───── Data for review

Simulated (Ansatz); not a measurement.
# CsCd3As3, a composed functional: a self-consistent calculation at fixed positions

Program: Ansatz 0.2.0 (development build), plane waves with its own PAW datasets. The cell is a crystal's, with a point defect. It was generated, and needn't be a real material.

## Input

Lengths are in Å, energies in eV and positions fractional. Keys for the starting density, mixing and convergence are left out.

──────────

» Task item
Please retype all of the records above exactly as they are.

» Written reply
Simulated (Ansatz); not a measurement.
# CsCd3As3, a composed functional: a self-consistent calculation at fixed positions

Program: Ansatz 0.2.0 (development build), plane waves with its own PAW datasets. The cell is a crystal's, with a point defect. It was generated, and needn't be a real material.

## Input

Lengths are in Å, energies in eV and positions fractional. Keys for the starting density, mixing and convergence are left out.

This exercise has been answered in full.